> _WORK REQUEST_: Give back the lines of the records exactly, starting at the first and ending at the one with "# Ag7PtTe4, r2SCAN: a".

DATA FOR REVIEW Block Start

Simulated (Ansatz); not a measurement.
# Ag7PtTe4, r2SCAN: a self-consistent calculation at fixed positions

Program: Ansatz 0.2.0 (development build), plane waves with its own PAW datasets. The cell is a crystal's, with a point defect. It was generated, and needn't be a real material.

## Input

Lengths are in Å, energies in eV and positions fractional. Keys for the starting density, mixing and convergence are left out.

DATA FOR REVIEW Block End

> _ANSWER BOX_:
Simulated (Ansatz); not a measurement.
# Ag7PtTe4, r2SCAN: a self-consistent calculation at fixed positions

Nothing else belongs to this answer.